BRIEF. Write down, unchanged, the entries from the first line through the line holding "### Step 1. The cell of the first run". Include no other line.

INFORMATION SUPPLIED Block Start

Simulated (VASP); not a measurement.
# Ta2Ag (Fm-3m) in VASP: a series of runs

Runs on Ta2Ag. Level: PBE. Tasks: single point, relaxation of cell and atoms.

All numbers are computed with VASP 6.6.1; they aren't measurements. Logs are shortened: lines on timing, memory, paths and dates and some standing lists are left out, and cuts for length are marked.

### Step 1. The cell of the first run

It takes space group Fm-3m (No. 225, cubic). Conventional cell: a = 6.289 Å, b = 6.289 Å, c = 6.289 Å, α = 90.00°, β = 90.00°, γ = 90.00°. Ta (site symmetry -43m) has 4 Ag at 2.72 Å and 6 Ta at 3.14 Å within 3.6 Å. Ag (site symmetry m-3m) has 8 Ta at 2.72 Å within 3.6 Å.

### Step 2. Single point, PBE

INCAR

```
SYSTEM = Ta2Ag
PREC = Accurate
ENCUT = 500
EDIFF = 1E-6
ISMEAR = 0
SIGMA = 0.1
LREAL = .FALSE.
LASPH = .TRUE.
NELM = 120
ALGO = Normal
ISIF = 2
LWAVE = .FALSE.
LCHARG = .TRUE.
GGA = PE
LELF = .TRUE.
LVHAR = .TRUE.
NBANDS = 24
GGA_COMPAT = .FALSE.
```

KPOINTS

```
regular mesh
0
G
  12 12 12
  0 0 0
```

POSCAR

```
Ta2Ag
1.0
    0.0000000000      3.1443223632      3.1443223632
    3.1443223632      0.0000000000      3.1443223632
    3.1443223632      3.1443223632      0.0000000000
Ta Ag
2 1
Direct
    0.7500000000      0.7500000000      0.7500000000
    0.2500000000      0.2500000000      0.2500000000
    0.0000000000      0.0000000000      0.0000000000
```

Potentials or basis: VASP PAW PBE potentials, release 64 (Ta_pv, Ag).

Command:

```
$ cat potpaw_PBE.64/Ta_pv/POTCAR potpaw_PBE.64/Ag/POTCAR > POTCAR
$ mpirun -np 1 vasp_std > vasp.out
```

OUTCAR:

INFORMATION SUPPLIED Block End

REPLY.
Simulated (VASP); not a measurement.
# Ta2Ag (Fm-3m) in VASP: a series of runs

Runs on Ta2Ag. Level: PBE. Tasks: single point, relaxation of cell and atoms.

All numbers are computed with VASP 6.6.1; they aren't measurements. Logs are shortened: lines on timing, memory, paths and dates and some standing lists are left out, and cuts for length are marked.

### Step 1. The cell of the first run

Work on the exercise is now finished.